* [Work item] Given the material below, return only the lines starting at the line with "System: chromium (Cr, Z" and ending at the line with "Method: RRKJ potential, LDA", exactly as they appear.

* [Entries shown]
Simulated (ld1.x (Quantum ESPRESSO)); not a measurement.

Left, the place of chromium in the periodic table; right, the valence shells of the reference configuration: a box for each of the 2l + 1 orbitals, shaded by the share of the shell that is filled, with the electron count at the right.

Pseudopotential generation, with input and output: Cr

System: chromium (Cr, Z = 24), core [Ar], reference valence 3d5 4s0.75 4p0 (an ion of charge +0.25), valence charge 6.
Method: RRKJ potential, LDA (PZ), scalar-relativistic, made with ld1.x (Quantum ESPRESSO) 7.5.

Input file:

* [Response]
System: chromium (Cr, Z = 24), core [Ar], reference valence 3d5 4s0.75 4p0 (an ion of charge +0.25), valence charge 6.
Method: RRKJ potential, LDA (PZ), scalar-relativistic, made with ld1.x (Quantum ESPRESSO) 7.5.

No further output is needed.